● **Work task**: Every line in the listing below from the one with "Processor: Arm Neoverse" through the one with "Task: How long" is to be reproduced exactly, both ends included; leave out the rest.

§ §

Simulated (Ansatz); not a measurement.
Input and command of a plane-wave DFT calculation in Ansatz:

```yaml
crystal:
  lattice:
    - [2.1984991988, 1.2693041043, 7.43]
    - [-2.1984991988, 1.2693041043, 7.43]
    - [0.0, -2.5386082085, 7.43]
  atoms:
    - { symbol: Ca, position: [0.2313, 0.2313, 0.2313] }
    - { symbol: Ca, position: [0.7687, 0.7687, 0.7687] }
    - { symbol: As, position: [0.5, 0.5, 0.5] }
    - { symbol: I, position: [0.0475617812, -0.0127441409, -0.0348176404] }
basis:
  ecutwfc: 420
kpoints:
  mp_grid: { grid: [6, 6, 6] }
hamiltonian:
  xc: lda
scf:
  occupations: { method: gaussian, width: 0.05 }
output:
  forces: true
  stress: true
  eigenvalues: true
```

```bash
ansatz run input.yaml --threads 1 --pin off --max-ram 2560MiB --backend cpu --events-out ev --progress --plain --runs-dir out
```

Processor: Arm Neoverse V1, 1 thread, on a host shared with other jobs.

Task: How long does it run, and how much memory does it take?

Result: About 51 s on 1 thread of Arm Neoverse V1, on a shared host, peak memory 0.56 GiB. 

§ §

● **Answer space**:
Processor: Arm Neoverse V1, 1 thread, on a host shared with other jobs.

Task: How long does it run, and how much memory does it take?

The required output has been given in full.